• Raw data:
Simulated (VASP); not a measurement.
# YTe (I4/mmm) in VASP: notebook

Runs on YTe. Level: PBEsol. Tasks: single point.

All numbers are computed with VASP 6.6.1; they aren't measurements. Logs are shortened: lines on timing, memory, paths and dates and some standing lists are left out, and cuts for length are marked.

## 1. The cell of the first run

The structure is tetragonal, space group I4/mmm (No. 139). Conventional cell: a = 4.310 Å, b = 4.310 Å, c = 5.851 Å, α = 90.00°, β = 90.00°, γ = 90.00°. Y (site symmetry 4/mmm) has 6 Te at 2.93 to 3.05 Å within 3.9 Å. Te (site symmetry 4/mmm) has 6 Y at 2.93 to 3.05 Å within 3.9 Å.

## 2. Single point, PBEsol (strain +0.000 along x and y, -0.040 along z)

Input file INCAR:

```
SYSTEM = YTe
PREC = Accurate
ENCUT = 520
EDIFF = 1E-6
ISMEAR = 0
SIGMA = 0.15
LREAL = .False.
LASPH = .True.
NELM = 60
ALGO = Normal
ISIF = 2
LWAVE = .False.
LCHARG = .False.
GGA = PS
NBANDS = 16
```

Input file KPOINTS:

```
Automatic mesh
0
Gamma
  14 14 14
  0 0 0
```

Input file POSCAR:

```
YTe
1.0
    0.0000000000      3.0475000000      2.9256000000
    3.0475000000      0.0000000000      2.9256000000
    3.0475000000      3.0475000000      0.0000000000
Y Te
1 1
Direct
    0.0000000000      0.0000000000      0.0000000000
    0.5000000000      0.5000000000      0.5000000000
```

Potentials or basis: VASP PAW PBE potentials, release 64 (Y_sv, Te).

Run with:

• Work item: Please return every line of the listing exactly.

• Written solution:
Simulated (VASP); not a measurement.
# YTe (I4/mmm) in VASP: notebook

Runs on YTe. Level: PBEsol. Tasks: single point.

All numbers are computed with VASP 6.6.1; they aren't measurements. Logs are shortened: lines on timing, memory, paths and dates and some standing lists are left out, and cuts for length are marked.

## 1. The cell of the first run

The structure is tetragonal, space group I4/mmm (No. 139). Conventional cell: a = 4.310 Å, b = 4.310 Å, c = 5.851 Å, α = 90.00°, β = 90.00°, γ = 90.00°. Y (site symmetry 4/mmm) has 6 Te at 2.93 to 3.05 Å within 3.9 Å. Te (site symmetry 4/mmm) has 6 Y at 2.93 to 3.05 Å within 3.9 Å.

## 2. Single point, PBEsol (strain +0.000 along x and y, -0.040 along z)

Input file INCAR:

```
SYSTEM = YTe
PREC = Accurate
ENCUT = 520
EDIFF = 1E-6
ISMEAR = 0
SIGMA = 0.15
LREAL = .False.
LASPH = .True.
NELM = 60
ALGO = Normal
ISIF = 2
LWAVE = .False.
LCHARG = .False.
GGA = PS
NBANDS = 16
```

Input file KPOINTS:

```
Automatic mesh
0
Gamma
  14 14 14
  0 0 0
```

Input file POSCAR:

```
YTe
1.0
    0.0000000000      3.0475000000      2.9256000000
    3.0475000000      0.0000000000      2.9256000000
    3.0475000000      3.0475000000      0.0000000000
Y Te
1 1
Direct
    0.0000000000      0.0000000000      0.0000000000
    0.5000000000      0.5000000000      0.5000000000
```

Potentials or basis: VASP PAW PBE potentials, release 64 (Y_sv, Te).

Run with:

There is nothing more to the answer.